REQUIREMENT =
Write out the data below exactly, from its first line to the line containing "# Simulating diffraction from MgPbO2", that line included.

◇ ◇ ◇ ◇ ◇

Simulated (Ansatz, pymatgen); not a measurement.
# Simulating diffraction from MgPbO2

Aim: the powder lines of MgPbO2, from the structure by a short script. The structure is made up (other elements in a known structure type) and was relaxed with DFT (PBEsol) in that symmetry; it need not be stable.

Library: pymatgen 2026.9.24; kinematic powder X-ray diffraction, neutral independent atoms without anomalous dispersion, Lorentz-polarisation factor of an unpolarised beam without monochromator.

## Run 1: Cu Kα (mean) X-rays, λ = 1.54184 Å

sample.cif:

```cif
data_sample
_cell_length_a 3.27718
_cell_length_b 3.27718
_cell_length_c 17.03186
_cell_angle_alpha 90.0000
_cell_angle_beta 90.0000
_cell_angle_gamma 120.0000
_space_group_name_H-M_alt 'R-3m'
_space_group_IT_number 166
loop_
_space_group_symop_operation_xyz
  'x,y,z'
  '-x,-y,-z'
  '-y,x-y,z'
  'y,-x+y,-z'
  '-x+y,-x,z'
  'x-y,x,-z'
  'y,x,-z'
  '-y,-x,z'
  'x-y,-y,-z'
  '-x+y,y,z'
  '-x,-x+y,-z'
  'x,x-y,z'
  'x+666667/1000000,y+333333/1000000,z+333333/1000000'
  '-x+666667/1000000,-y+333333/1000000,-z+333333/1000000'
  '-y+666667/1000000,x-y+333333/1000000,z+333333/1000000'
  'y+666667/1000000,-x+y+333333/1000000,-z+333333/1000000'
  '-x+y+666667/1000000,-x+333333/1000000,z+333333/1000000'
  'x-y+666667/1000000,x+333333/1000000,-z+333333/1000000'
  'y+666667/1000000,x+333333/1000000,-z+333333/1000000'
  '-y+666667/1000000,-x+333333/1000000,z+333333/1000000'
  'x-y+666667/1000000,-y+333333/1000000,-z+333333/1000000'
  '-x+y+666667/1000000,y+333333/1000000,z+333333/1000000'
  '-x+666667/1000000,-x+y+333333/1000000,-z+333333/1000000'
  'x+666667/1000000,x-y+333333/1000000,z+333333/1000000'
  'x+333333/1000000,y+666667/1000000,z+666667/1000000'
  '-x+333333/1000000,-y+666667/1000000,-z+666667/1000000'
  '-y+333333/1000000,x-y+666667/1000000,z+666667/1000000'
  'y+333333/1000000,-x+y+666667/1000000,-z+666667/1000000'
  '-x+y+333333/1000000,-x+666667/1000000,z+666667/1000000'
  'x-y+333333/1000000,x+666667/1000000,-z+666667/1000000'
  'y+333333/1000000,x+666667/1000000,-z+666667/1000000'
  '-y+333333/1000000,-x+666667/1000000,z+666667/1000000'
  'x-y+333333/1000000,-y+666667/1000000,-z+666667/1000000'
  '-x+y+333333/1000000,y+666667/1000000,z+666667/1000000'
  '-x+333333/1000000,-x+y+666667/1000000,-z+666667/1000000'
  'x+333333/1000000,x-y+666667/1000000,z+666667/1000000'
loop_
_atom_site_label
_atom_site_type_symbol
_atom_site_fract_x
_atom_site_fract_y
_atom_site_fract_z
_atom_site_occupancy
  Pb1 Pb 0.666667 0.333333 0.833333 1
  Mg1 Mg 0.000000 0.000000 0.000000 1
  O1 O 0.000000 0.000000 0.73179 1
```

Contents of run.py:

◇ ◇ ◇ ◇ ◇

ANSWER AREA =
Simulated (Ansatz, pymatgen); not a measurement.
# Simulating diffraction from MgPbO2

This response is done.